▶ _MATERIAL SHOWN_:
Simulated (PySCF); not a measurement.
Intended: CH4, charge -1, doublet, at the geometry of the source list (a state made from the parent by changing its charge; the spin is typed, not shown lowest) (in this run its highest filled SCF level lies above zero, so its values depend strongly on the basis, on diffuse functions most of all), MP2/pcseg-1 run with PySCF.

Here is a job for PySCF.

▶ _WORK ORDER_:
Nothing in the records above may be left out when you repeat them exactly.

▶ _EXERCISE RESPONSE_:
Simulated (PySCF); not a measurement.
Intended: CH4, charge -1, doublet, at the geometry of the source list (a state made from the parent by changing its charge; the spin is typed, not shown lowest) (in this run its highest filled SCF level lies above zero, so its values depend strongly on the basis, on diffuse functions most of all), MP2/pcseg-1 run with PySCF.

Here is a job for PySCF.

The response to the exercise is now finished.